Action item -
Please restate, exactly as written, the lines running from the beginning of the material through the line that has "by how much?" in it.

___ Data to examine
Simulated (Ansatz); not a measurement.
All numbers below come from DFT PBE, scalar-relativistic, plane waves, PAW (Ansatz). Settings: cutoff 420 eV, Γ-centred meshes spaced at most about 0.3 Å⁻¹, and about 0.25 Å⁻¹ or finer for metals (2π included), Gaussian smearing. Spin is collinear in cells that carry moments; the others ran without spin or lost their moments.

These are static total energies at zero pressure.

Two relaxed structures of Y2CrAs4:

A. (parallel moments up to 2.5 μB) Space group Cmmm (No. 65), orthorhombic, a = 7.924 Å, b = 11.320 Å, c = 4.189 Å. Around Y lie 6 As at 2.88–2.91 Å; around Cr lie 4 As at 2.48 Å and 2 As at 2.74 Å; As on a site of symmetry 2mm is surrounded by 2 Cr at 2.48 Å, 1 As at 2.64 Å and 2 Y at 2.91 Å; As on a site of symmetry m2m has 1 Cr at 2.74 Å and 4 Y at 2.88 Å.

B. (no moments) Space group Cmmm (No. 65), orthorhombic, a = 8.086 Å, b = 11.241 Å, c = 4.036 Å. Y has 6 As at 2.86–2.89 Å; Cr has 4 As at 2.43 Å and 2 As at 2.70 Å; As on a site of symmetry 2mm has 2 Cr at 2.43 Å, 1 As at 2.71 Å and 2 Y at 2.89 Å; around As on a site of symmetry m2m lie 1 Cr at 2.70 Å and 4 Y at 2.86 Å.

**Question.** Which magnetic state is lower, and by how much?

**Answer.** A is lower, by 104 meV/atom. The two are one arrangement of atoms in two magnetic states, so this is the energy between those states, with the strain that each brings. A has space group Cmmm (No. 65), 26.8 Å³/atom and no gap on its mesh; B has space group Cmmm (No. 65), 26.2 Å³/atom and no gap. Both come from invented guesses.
______

Your solution -
Simulated (Ansatz); not a measurement.
All numbers below come from DFT PBE, scalar-relativistic, plane waves, PAW (Ansatz). Settings: cutoff 420 eV, Γ-centred meshes spaced at most about 0.3 Å⁻¹, and about 0.25 Å⁻¹ or finer for metals (2π included), Gaussian smearing. Spin is collinear in cells that carry moments; the others ran without spin or lost their moments.

These are static total energies at zero pressure.

Two relaxed structures of Y2CrAs4:

A. (parallel moments up to 2.5 μB) Space group Cmmm (No. 65), orthorhombic, a = 7.924 Å, b = 11.320 Å, c = 4.189 Å. Around Y lie 6 As at 2.88–2.91 Å; around Cr lie 4 As at 2.48 Å and 2 As at 2.74 Å; As on a site of symmetry 2mm is surrounded by 2 Cr at 2.48 Å, 1 As at 2.64 Å and 2 Y at 2.91 Å; As on a site of symmetry m2m has 1 Cr at 2.74 Å and 4 Y at 2.88 Å.

B. (no moments) Space group Cmmm (No. 65), orthorhombic, a = 8.086 Å, b = 11.241 Å, c = 4.036 Å. Y has 6 As at 2.86–2.89 Å; Cr has 4 As at 2.43 Å and 2 As at 2.70 Å; As on a site of symmetry 2mm has 2 Cr at 2.43 Å, 1 As at 2.71 Å and 2 Y at 2.89 Å; around As on a site of symmetry m2m lie 1 Cr at 2.70 Å and 4 Y at 2.86 Å.

**Question.** Which magnetic state is lower, and by how much?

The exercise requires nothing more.